» **PROVIDED INFORMATION**:

== Segment start ==

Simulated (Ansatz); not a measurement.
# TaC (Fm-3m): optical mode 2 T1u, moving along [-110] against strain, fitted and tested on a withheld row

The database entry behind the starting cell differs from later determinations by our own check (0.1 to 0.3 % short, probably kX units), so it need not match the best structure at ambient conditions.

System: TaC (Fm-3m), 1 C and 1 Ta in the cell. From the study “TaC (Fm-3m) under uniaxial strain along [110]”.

== Segment end ==

» **ASSIGNED TASK**:
Each line in the listing needs to be copied exactly.

» **SOLUTION**:
Simulated (Ansatz); not a measurement.
# TaC (Fm-3m): optical mode 2 T1u, moving along [-110] against strain, fitted and tested on a withheld row

The database entry behind the starting cell differs from later determinations by our own check (0.1 to 0.3 % short, probably kX units), so it need not match the best structure at ambient conditions.

System: TaC (Fm-3m), 1 C and 1 Ta in the cell. From the study “TaC (Fm-3m) under uniaxial strain along [110]”.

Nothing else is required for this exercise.